_ACTIVITY:_ Transcribe the records below exactly as written, from the opening line through the line that contains "path | 0.48 eV |".

━━━ RECORDS SHOWN
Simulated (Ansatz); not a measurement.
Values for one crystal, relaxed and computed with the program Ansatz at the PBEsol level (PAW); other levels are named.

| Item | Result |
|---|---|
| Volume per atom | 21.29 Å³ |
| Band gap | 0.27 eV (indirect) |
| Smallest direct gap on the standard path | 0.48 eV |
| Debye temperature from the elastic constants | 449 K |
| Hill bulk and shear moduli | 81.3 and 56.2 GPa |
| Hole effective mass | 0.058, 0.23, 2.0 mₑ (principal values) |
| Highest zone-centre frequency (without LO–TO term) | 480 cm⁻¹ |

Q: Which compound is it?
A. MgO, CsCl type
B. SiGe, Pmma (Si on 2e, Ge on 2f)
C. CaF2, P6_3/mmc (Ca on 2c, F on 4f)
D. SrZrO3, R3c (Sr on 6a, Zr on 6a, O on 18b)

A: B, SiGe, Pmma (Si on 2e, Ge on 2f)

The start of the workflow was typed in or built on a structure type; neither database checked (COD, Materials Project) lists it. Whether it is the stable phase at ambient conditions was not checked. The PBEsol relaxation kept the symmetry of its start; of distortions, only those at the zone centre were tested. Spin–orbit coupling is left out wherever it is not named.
━━━━━━

_REPLY:_
Simulated (Ansatz); not a measurement.
Values for one crystal, relaxed and computed with the program Ansatz at the PBEsol level (PAW); other levels are named.

| Item | Result |
|---|---|
| Volume per atom | 21.29 Å³ |
| Band gap | 0.27 eV (indirect) |
| Smallest direct gap on the standard path | 0.48 eV |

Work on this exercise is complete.